□ □ □ □ □ □ □

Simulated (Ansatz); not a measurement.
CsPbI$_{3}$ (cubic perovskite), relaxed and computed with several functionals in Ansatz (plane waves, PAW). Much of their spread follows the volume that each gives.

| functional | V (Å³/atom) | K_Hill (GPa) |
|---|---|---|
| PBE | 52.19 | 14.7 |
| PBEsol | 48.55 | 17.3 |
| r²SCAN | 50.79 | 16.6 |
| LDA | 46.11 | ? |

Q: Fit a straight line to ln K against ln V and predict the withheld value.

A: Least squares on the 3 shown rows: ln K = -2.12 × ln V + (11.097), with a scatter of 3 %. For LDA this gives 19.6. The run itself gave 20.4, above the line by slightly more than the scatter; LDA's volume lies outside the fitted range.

□ □ □ □ □ □ □

▶ **Requirement**
Reproduce the data in full, exactly.

▶ **Your solution**
Simulated (Ansatz); not a measurement.
CsPbI$_{3}$ (cubic perovskite), relaxed and computed with several functionals in Ansatz (plane waves, PAW). Much of their spread follows the volume that each gives.

| functional | V (Å³/atom) | K_Hill (GPa) |
|---|---|---|
| PBE | 52.19 | 14.7 |
| PBEsol | 48.55 | 17.3 |
| r²SCAN | 50.79 | 16.6 |
| LDA | 46.11 | ? |

Q: Fit a straight line to ln K against ln V and predict the withheld value.

A: Least squares on the 3 shown rows: ln K = -2.12 × ln V + (11.097), with a scatter of 3 %. For LDA this gives 19.6. The run itself gave 20.4, above the line by slightly more than the scatter; LDA's volume lies outside the fitted range.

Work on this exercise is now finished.